• ASSIGNED TASK
Each line from the beginning of the data below through the line containing "Output of a" should be repeated exactly, please.

• ENTRIES SHOWN
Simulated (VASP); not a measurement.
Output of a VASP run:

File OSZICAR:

• TASK RESPONSE
Simulated (VASP); not a measurement.
Output of a VASP run:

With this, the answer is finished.